Assigned task
Give back each entry verbatim.

Information provided
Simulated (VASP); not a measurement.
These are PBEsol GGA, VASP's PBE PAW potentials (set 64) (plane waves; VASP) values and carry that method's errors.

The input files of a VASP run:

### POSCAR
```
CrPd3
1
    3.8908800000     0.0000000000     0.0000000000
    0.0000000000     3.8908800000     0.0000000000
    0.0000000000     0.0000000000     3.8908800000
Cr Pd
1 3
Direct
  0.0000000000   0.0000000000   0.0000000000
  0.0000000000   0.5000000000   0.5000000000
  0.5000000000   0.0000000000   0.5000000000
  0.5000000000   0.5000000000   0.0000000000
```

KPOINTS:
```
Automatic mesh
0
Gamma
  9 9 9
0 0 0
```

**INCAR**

Exercise result
Simulated (VASP); not a measurement.
These are PBEsol GGA, VASP's PBE PAW potentials (set 64) (plane waves; VASP) values and carry that method's errors.

The input files of a VASP run:

### POSCAR
```
CrPd3
1
    3.8908800000     0.0000000000     0.0000000000
    0.0000000000     3.8908800000     0.0000000000
    0.0000000000     0.0000000000     3.8908800000
Cr Pd
1 3
Direct
  0.0000000000   0.0000000000   0.0000000000
  0.0000000000   0.5000000000   0.5000000000
  0.5000000000   0.0000000000   0.5000000000
  0.5000000000   0.5000000000   0.0000000000
```

KPOINTS:
```
Automatic mesh
0
Gamma
  9 9 9
0 0 0
```

**INCAR**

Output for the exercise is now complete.